**DATA FOR REVIEW**:
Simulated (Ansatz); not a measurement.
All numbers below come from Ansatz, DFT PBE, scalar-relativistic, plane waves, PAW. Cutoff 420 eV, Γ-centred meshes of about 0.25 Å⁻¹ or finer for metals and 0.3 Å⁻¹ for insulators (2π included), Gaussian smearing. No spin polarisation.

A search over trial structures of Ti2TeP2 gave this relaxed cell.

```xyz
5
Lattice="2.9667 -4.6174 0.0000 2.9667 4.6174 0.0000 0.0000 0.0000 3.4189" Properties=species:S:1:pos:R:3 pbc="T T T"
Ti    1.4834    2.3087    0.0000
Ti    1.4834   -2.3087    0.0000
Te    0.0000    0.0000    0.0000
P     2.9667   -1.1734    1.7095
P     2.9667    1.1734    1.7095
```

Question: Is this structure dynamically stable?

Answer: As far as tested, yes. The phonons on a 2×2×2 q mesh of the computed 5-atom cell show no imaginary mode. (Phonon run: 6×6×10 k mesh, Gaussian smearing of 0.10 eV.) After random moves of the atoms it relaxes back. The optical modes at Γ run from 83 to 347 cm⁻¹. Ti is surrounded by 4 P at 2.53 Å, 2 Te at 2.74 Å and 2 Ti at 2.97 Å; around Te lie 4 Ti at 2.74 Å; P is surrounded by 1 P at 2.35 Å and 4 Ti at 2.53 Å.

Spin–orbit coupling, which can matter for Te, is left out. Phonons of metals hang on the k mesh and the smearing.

**ACTIVITY**:
From the records above, give again exactly the lines running from the line with "A search over" to the line with "Answer: As far", inclusive.

**TASK RESPONSE**:
A search over trial structures of Ti2TeP2 gave this relaxed cell.

```xyz
5
Lattice="2.9667 -4.6174 0.0000 2.9667 4.6174 0.0000 0.0000 0.0000 3.4189" Properties=species:S:1:pos:R:3 pbc="T T T"
Ti    1.4834    2.3087    0.0000
Ti    1.4834   -2.3087    0.0000
Te    0.0000    0.0000    0.0000
P     2.9667   -1.1734    1.7095
P     2.9667    1.1734    1.7095
```

Question: Is this structure dynamically stable?

Answer: As far as tested, yes. The phonons on a 2×2×2 q mesh of the computed 5-atom cell show no imaginary mode. (Phonon run: 6×6×10 k mesh, Gaussian smearing of 0.10 eV.) After random moves of the atoms it relaxes back. The optical modes at Γ run from 83 to 347 cm⁻¹. Ti is surrounded by 4 P at 2.53 Å, 2 Te at 2.74 Å and 2 Ti at 2.97 Å; around Te lie 4 Ti at 2.74 Å; P is surrounded by 1 P at 2.35 Å and 4 Ti at 2.53 Å.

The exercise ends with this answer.